Action item
Begin at the first line of the records below and, please, give each line again exactly until the line with "Question: Fit y" is included.

Excerpted data
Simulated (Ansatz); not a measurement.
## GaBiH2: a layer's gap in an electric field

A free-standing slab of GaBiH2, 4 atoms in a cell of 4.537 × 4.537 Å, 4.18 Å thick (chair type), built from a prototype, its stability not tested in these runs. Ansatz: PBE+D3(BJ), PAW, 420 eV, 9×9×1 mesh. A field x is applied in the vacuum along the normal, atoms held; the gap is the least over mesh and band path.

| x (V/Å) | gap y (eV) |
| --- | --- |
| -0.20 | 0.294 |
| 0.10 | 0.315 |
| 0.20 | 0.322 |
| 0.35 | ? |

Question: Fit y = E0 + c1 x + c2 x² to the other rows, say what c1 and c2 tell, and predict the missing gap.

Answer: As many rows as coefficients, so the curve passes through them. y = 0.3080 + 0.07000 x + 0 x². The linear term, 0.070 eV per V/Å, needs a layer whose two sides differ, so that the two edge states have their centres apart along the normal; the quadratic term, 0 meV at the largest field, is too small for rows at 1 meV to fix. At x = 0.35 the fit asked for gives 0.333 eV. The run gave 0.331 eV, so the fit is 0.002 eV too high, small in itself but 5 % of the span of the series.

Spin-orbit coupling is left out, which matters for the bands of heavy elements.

Task result
Simulated (Ansatz); not a measurement.
## GaBiH2: a layer's gap in an electric field

A free-standing slab of GaBiH2, 4 atoms in a cell of 4.537 × 4.537 Å, 4.18 Å thick (chair type), built from a prototype, its stability not tested in these runs. Ansatz: PBE+D3(BJ), PAW, 420 eV, 9×9×1 mesh. A field x is applied in the vacuum along the normal, atoms held; the gap is the least over mesh and band path.

| x (V/Å) | gap y (eV) |
| --- | --- |
| -0.20 | 0.294 |
| 0.10 | 0.315 |
| 0.20 | 0.322 |
| 0.35 | ? |

Question: Fit y = E0 + c1 x + c2 x² to the other rows, say what c1 and c2 tell, and predict the missing gap.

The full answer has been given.